### [Work request]
Copy out, unchanged, every line from the start of the records to the line that contains "A is PW91 and B is LDA (VWN5).", and stop there.

********************

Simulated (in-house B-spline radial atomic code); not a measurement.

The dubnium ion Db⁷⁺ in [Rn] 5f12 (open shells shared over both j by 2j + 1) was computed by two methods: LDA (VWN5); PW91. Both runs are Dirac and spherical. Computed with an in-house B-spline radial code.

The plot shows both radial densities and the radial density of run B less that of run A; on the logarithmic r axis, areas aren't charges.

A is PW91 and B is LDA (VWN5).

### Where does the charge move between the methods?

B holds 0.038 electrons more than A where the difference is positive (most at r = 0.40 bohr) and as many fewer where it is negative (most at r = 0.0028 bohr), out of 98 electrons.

********************

### [Written solution]
Simulated (in-house B-spline radial atomic code); not a measurement.

The dubnium ion Db⁷⁺ in [Rn] 5f12 (open shells shared over both j by 2j + 1) was computed by two methods: LDA (VWN5); PW91. Both runs are Dirac and spherical. Computed with an in-house B-spline radial code.

The plot shows both radial densities and the radial density of run B less that of run A; on the logarithmic r axis, areas aren't charges.

A is PW91 and B is LDA (VWN5).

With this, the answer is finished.